* [ACTION ITEM]: Give the data again exactly as it is written.

*** Opening STUDY MATERIAL ***
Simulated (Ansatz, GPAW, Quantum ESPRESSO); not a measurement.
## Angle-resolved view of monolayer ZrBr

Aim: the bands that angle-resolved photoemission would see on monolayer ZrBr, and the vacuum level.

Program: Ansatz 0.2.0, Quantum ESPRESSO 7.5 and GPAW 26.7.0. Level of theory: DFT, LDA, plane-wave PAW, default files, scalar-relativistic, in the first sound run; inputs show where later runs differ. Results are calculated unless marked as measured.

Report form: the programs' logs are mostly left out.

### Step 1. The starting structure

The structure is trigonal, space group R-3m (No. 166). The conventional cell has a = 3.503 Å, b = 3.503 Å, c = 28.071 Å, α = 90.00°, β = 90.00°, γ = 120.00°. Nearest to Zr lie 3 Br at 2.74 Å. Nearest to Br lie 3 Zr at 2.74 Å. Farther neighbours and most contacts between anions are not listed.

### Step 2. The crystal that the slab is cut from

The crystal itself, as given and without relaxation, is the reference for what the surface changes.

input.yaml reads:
*** Closing STUDY MATERIAL ***

* [ANSWER BOX]:
Simulated (Ansatz, GPAW, Quantum ESPRESSO); not a measurement.
## Angle-resolved view of monolayer ZrBr

Aim: the bands that angle-resolved photoemission would see on monolayer ZrBr, and the vacuum level.

Program: Ansatz 0.2.0, Quantum ESPRESSO 7.5 and GPAW 26.7.0. Level of theory: DFT, LDA, plane-wave PAW, default files, scalar-relativistic, in the first sound run; inputs show where later runs differ. Results are calculated unless marked as measured.

Report form: the programs' logs are mostly left out.

### Step 1. The starting structure

The structure is trigonal, space group R-3m (No. 166). The conventional cell has a = 3.503 Å, b = 3.503 Å, c = 28.071 Å, α = 90.00°, β = 90.00°, γ = 120.00°. Nearest to Zr lie 3 Br at 2.74 Å. Nearest to Br lie 3 Zr at 2.74 Å. Farther neighbours and most contacts between anions are not listed.

### Step 2. The crystal that the slab is cut from

The crystal itself, as given and without relaxation, is the reference for what the surface changes.

input.yaml reads:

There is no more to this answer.